ACTIVITY:
All of the entries must be duplicated exactly.

------

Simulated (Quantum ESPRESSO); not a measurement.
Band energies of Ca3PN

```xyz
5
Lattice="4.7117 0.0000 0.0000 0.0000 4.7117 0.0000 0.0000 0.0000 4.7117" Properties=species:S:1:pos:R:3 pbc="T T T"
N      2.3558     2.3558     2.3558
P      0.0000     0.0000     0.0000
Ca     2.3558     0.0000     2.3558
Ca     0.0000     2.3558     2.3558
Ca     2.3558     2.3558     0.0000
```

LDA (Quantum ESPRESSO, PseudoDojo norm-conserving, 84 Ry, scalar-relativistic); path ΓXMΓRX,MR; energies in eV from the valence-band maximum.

------

WRITTEN REPLY:
Simulated (Quantum ESPRESSO); not a measurement.
Band energies of Ca3PN

```xyz
5
Lattice="4.7117 0.0000 0.0000 0.0000 4.7117 0.0000 0.0000 0.0000 4.7117" Properties=species:S:1:pos:R:3 pbc="T T T"
N      2.3558     2.3558     2.3558
P      0.0000     0.0000     0.0000
Ca     2.3558     0.0000     2.3558
Ca     0.0000     2.3558     2.3558
Ca     2.3558     2.3558     0.0000
```

LDA (Quantum ESPRESSO, PseudoDojo norm-conserving, 84 Ry, scalar-relativistic); path ΓXMΓRX,MR; energies in eV from the valence-band maximum.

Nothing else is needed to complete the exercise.